▶ **Assignment**
Using the records that appear below, write out exactly the lines from the one with "2.53 | 0.17 |" through the one with "(θ (°), log₁₀", keeping both end lines.

════════

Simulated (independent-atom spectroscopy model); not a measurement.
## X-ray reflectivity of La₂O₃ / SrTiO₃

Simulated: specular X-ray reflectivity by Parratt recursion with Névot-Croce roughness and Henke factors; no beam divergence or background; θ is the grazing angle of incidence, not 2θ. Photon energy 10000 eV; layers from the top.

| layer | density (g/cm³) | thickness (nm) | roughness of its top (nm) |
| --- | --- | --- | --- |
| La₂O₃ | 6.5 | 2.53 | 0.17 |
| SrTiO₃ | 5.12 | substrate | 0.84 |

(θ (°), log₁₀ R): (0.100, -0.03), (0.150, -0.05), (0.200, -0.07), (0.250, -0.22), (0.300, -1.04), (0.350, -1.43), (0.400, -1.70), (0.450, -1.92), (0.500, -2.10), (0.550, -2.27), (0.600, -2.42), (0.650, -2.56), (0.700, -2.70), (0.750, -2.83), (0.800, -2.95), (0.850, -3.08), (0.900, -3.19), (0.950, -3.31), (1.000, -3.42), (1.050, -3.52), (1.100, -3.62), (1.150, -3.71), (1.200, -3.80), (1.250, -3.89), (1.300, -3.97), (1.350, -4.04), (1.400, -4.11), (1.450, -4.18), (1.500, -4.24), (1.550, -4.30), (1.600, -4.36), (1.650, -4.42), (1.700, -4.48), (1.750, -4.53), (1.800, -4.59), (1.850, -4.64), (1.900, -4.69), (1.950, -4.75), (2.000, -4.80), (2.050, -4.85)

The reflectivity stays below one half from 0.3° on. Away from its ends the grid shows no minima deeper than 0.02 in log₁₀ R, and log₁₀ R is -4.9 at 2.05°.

════════

▶ **Task answer**
| La₂O₃ | 6.5 | 2.53 | 0.17 |
| SrTiO₃ | 5.12 | substrate | 0.84 |

(θ (°), log₁₀ R): (0.100, -0.03), (0.150, -0.05), (0.200, -0.07), (0.250, -0.22), (0.300, -1.04), (0.350, -1.43), (0.400, -1.70), (0.450, -1.92), (0.500, -2.10), (0.550, -2.27), (0.600, -2.42), (0.650, -2.56), (0.700, -2.70), (0.750, -2.83), (0.800, -2.95), (0.850, -3.08), (0.900, -3.19), (0.950, -3.31), (1.000, -3.42), (1.050, -3.52), (1.100, -3.62), (1.150, -3.71), (1.200, -3.80), (1.250, -3.89), (1.300, -3.97), (1.350, -4.04), (1.400, -4.11), (1.450, -4.18), (1.500, -4.24), (1.550, -4.30), (1.600, -4.36), (1.650, -4.42), (1.700, -4.48), (1.750, -4.53), (1.800, -4.59), (1.850, -4.64), (1.900, -4.69), (1.950, -4.75), (2.000, -4.80), (2.050, -4.85)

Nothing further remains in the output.